* **Action item**
Write each entry out again, exactly as it is written.

* **Excerpted records**

-- Opening Marker --

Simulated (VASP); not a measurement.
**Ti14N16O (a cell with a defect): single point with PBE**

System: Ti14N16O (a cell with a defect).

-- Closing Marker --

* **Exercise solution**
Simulated (VASP); not a measurement.
**Ti14N16O (a cell with a defect): single point with PBE**

System: Ti14N16O (a cell with a defect).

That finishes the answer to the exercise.